● **GIVEN ENTRIES**:
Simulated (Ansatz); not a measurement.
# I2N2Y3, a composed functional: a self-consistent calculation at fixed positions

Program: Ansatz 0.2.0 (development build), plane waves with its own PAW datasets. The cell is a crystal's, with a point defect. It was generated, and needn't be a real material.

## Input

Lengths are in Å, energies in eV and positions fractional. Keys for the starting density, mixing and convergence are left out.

● **WORK INSTRUCTION**: Return the lines above precisely as they appear, beginning at the first line and ending at the line with "Program: Ansatz 0.2.0", and nothing after it.

● **YOUR SOLUTION**:
Simulated (Ansatz); not a measurement.
# I2N2Y3, a composed functional: a self-consistent calculation at fixed positions

Program: Ansatz 0.2.0 (development build), plane waves with its own PAW datasets. The cell is a crystal's, with a point defect. It was generated, and needn't be a real material.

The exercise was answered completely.